● TASK ITEM
Every line below between the one holding "Crystal: AcS." and the one holding "Run time: 59", inclusive, should be copied exactly, and no other line.

● RECORDED DATA
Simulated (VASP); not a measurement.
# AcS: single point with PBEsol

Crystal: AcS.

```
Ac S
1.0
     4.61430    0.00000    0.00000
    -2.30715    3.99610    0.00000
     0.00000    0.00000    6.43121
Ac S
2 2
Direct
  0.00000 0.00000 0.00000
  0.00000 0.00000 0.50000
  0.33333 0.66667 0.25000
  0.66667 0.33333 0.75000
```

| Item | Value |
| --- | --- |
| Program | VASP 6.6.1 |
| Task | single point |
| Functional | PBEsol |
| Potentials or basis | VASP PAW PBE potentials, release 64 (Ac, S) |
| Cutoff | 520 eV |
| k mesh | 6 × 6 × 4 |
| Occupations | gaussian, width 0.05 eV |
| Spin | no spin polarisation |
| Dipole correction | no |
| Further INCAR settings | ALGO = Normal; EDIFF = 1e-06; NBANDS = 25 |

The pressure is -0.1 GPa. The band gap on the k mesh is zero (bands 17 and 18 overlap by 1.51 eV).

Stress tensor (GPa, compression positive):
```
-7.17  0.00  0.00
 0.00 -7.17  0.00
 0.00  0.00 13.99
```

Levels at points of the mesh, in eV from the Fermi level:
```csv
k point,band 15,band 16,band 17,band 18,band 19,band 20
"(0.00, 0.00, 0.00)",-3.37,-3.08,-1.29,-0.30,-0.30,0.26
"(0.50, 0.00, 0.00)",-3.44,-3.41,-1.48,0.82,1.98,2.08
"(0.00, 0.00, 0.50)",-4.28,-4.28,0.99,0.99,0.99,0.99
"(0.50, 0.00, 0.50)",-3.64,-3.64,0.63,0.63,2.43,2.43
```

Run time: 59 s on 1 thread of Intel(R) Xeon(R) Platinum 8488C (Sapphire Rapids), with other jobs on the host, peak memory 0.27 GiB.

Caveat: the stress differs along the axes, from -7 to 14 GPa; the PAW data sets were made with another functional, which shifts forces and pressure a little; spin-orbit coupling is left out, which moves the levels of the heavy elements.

● EXERCISE RESPONSE
Crystal: AcS.

```
Ac S
1.0
     4.61430    0.00000    0.00000
    -2.30715    3.99610    0.00000
     0.00000    0.00000    6.43121
Ac S
2 2
Direct
  0.00000 0.00000 0.00000
  0.00000 0.00000 0.50000
  0.33333 0.66667 0.25000
  0.66667 0.33333 0.75000
```

| Item | Value |
| --- | --- |
| Program | VASP 6.6.1 |
| Task | single point |
| Functional | PBEsol |
| Potentials or basis | VASP PAW PBE potentials, release 64 (Ac, S) |
| Cutoff | 520 eV |
| k mesh | 6 × 6 × 4 |
| Occupations | gaussian, width 0.05 eV |
| Spin | no spin polarisation |
| Dipole correction | no |
| Further INCAR settings | ALGO = Normal; EDIFF = 1e-06; NBANDS = 25 |

The pressure is -0.1 GPa. The band gap on the k mesh is zero (bands 17 and 18 overlap by 1.51 eV).

Stress tensor (GPa, compression positive):
```
-7.17  0.00  0.00
 0.00 -7.17  0.00
 0.00  0.00 13.99
```

Levels at points of the mesh, in eV from the Fermi level:
```csv
k point,band 15,band 16,band 17,band 18,band 19,band 20
"(0.00, 0.00, 0.00)",-3.37,-3.08,-1.29,-0.30,-0.30,0.26
"(0.50, 0.00, 0.00)",-3.44,-3.41,-1.48,0.82,1.98,2.08
"(0.00, 0.00, 0.50)",-4.28,-4.28,0.99,0.99,0.99,0.99
"(0.50, 0.00, 0.50)",-3.64,-3.64,0.63,0.63,2.43,2.43
```

Run time: 59 s on 1 thread of Intel(R) Xeon(R) Platinum 8488C (Sapphire Rapids), with other jobs on the host, peak memory 0.27 GiB.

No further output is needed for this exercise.